Task item: Print every line below. Match each one exactly.

# # # # #
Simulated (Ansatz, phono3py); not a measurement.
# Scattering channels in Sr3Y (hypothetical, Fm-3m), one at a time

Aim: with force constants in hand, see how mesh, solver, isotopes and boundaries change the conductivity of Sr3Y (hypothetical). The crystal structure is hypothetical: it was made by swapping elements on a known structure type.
# # # # #

Answer section:
Simulated (Ansatz, phono3py); not a measurement.
# Scattering channels in Sr3Y (hypothetical, Fm-3m), one at a time

Aim: with force constants in hand, see how mesh, solver, isotopes and boundaries change the conductivity of Sr3Y (hypothetical). The crystal structure is hypothetical: it was made by swapping elements on a known structure type.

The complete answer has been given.